Entries shown START

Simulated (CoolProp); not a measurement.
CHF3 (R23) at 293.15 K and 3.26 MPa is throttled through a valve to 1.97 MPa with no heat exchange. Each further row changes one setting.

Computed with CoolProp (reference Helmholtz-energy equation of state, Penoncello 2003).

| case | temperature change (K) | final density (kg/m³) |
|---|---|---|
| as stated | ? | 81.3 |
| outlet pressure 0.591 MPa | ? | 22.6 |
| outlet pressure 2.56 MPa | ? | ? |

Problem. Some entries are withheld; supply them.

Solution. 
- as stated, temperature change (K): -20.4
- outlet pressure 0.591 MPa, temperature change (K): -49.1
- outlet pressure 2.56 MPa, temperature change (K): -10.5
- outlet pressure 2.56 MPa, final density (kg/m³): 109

Entries shown END

> [Task item]
Return exactly the lines from the beginning of the data above through the one containing "- outlet pressure 2.56 MPa, temperature", please. Include both end lines and add nothing else.

> [Answer section]
Simulated (CoolProp); not a measurement.
CHF3 (R23) at 293.15 K and 3.26 MPa is throttled through a valve to 1.97 MPa with no heat exchange. Each further row changes one setting.

Computed with CoolProp (reference Helmholtz-energy equation of state, Penoncello 2003).

| case | temperature change (K) | final density (kg/m³) |
|---|---|---|
| as stated | ? | 81.3 |
| outlet pressure 0.591 MPa | ? | 22.6 |
| outlet pressure 2.56 MPa | ? | ? |

Problem. Some entries are withheld; supply them.

Solution. 
- as stated, temperature change (K): -20.4
- outlet pressure 0.591 MPa, temperature change (K): -49.1
- outlet pressure 2.56 MPa, temperature change (K): -10.5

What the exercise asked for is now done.